ASSIGNMENT: Below are some records; quote exactly the lines from the one that contains "Main program and" through the one that contains "The structure is", inclusive, and no others.

RECORDED INFORMATION:
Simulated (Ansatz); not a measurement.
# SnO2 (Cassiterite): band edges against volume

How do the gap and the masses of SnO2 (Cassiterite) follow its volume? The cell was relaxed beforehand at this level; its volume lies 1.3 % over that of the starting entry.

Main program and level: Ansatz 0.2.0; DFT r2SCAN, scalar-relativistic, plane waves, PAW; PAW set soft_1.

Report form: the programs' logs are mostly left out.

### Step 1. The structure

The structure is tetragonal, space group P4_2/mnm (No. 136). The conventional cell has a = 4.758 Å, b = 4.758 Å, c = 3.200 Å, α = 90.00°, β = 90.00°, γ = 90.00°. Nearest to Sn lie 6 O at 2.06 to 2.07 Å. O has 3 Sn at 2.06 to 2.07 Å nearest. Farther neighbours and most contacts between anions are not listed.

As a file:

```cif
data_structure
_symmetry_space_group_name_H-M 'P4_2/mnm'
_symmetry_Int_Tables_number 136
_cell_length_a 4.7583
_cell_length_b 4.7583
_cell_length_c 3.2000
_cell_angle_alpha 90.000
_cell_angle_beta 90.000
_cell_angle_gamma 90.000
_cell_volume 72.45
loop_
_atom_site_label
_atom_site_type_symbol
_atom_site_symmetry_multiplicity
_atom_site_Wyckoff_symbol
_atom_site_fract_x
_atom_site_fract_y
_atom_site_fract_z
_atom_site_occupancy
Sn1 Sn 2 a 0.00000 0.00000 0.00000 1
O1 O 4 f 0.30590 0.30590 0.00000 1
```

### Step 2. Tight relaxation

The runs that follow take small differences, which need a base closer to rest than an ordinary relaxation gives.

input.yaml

TASK SOLUTION:
Main program and level: Ansatz 0.2.0; DFT r2SCAN, scalar-relativistic, plane waves, PAW; PAW set soft_1.

Report form: the programs' logs are mostly left out.

### Step 1. The structure

The structure is tetragonal, space group P4_2/mnm (No. 136). The conventional cell has a = 4.758 Å, b = 4.758 Å, c = 3.200 Å, α = 90.00°, β = 90.00°, γ = 90.00°. Nearest to Sn lie 6 O at 2.06 to 2.07 Å. O has 3 Sn at 2.06 to 2.07 Å nearest. Farther neighbours and most contacts between anions are not listed.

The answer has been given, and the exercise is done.